■ REQUIRED ACTION
Copy all of the records exactly.

■ INFORMATION GIVEN
>>>
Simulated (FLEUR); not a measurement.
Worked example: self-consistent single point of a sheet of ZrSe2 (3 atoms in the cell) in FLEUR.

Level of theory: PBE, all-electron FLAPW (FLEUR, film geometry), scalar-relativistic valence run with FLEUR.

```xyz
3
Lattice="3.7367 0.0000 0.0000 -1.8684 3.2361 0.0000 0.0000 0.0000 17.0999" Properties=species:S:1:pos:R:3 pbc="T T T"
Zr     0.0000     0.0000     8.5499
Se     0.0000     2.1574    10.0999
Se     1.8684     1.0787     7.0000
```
<<<

■ EXERCISE ANSWER
Simulated (FLEUR); not a measurement.
Worked example: self-consistent single point of a sheet of ZrSe2 (3 atoms in the cell) in FLEUR.

Level of theory: PBE, all-electron FLAPW (FLEUR, film geometry), scalar-relativistic valence run with FLEUR.

```xyz
3
Lattice="3.7367 0.0000 0.0000 -1.8684 3.2361 0.0000 0.0000 0.0000 17.0999" Properties=species:S:1:pos:R:3 pbc="T T T"
Zr     0.0000     0.0000     8.5499
Se     0.0000     2.1574    10.0999
Se     1.8684     1.0787     7.0000
```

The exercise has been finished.